_Brief:_ Could you transcribe the material below exactly, without leaving out a single line?

_Data section:_
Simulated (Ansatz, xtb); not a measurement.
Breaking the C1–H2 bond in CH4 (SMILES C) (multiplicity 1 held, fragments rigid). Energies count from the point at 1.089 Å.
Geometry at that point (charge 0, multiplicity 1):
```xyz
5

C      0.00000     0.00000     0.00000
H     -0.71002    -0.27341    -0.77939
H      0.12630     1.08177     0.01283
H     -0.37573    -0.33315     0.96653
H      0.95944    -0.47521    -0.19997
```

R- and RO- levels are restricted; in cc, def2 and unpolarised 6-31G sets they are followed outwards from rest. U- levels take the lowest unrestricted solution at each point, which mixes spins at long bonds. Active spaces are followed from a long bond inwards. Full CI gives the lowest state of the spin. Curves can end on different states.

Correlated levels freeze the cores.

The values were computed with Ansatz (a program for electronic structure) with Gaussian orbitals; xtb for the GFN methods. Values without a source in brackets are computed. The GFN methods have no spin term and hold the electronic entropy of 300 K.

_Solution:_
Simulated (Ansatz, xtb); not a measurement.
Breaking the C1–H2 bond in CH4 (SMILES C) (multiplicity 1 held, fragments rigid). Energies count from the point at 1.089 Å.
Geometry at that point (charge 0, multiplicity 1):
```xyz
5

C      0.00000     0.00000     0.00000
H     -0.71002    -0.27341    -0.77939
H      0.12630     1.08177     0.01283
H     -0.37573    -0.33315     0.96653
H      0.95944    -0.47521    -0.19997
```

R- and RO- levels are restricted; in cc, def2 and unpolarised 6-31G sets they are followed outwards from rest. U- levels take the lowest unrestricted solution at each point, which mixes spins at long bonds. Active spaces are followed from a long bond inwards. Full CI gives the lowest state of the spin. Curves can end on different states.

Correlated levels freeze the cores.

The values were computed with Ansatz (a program for electronic structure) with Gaussian orbitals; xtb for the GFN methods. Values without a source in brackets are computed. The GFN methods have no spin term and hold the electronic entropy of 300 K.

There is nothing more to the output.